_ASSIGNED TASK_. Your answer should be only the lines below from the one with "Program: VASP 6.6.1." to the one with "several vibrational modes)**", repeated exactly, ends included.

_RECORDS PROVIDED_.
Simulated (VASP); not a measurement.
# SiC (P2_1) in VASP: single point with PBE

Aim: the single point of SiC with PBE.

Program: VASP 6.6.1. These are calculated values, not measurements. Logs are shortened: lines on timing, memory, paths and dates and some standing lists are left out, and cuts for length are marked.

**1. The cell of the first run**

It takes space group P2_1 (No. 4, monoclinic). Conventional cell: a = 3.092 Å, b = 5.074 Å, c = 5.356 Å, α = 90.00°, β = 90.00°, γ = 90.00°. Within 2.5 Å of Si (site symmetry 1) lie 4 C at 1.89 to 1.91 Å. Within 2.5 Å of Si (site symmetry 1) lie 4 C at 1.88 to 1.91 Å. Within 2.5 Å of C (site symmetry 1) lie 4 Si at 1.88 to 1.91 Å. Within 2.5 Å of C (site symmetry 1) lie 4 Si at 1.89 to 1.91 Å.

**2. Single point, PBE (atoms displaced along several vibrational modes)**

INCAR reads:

_TASK RESULT_.
Program: VASP 6.6.1. These are calculated values, not measurements. Logs are shortened: lines on timing, memory, paths and dates and some standing lists are left out, and cuts for length are marked.

**1. The cell of the first run**

It takes space group P2_1 (No. 4, monoclinic). Conventional cell: a = 3.092 Å, b = 5.074 Å, c = 5.356 Å, α = 90.00°, β = 90.00°, γ = 90.00°. Within 2.5 Å of Si (site symmetry 1) lie 4 C at 1.89 to 1.91 Å. Within 2.5 Å of Si (site symmetry 1) lie 4 C at 1.88 to 1.91 Å. Within 2.5 Å of C (site symmetry 1) lie 4 Si at 1.88 to 1.91 Å. Within 2.5 Å of C (site symmetry 1) lie 4 Si at 1.89 to 1.91 Å.

**2. Single point, PBE (atoms displaced along several vibrational modes)**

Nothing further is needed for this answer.